::: Recorded data

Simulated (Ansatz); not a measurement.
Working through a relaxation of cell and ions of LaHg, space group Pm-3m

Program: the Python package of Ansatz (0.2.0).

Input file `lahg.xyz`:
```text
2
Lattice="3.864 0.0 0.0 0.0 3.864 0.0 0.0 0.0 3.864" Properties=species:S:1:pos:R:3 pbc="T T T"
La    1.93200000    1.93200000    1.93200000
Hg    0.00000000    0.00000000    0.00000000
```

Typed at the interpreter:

::::::

[Work request]
Retype all the records, matching them exactly.

[Exercise answer]
Simulated (Ansatz); not a measurement.
Working through a relaxation of cell and ions of LaHg, space group Pm-3m

Program: the Python package of Ansatz (0.2.0).

Input file `lahg.xyz`:
```text
2
Lattice="3.864 0.0 0.0 0.0 3.864 0.0 0.0 0.0 3.864" Properties=species:S:1:pos:R:3 pbc="T T T"
La    1.93200000    1.93200000    1.93200000
Hg    0.00000000    0.00000000    0.00000000
```

Typed at the interpreter:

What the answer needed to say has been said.